........

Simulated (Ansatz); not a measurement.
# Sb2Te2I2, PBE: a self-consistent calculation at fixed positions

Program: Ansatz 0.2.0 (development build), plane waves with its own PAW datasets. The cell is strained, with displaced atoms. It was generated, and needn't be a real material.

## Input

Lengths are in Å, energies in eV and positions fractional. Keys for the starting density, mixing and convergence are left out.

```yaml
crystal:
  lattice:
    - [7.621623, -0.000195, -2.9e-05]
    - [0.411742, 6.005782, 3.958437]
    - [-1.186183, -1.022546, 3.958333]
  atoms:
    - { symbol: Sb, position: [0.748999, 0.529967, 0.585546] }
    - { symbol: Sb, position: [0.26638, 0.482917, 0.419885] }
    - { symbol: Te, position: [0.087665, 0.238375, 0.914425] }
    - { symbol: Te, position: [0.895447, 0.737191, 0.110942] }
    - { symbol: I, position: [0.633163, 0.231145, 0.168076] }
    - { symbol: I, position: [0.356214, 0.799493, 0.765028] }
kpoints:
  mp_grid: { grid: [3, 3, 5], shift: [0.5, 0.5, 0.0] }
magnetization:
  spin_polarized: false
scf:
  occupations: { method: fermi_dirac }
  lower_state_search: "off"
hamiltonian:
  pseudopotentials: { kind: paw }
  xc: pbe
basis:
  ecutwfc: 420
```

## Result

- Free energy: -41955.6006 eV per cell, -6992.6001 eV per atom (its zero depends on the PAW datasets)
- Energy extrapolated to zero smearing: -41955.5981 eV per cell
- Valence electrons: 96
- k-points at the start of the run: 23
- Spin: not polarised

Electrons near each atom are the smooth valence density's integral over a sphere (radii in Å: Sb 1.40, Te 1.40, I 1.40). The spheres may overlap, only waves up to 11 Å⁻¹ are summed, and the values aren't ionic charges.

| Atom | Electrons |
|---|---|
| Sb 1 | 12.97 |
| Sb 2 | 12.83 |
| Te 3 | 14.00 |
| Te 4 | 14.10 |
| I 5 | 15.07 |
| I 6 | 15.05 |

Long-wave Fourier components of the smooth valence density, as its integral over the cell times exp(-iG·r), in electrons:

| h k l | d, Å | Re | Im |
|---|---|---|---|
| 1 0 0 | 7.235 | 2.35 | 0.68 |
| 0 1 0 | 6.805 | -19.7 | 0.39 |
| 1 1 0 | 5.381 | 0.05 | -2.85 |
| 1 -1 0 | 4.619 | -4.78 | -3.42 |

........

*WORK TASK*
Set the entries down again exactly, beginning with their first line and ending with the line that contains "Program: Ansatz 0.2.0"; omit all other lines.

*RESPONSE AREA*
Simulated (Ansatz); not a measurement.
# Sb2Te2I2, PBE: a self-consistent calculation at fixed positions

Program: Ansatz 0.2.0 (development build), plane waves with its own PAW datasets. The cell is strained, with displaced atoms. It was generated, and needn't be a real material.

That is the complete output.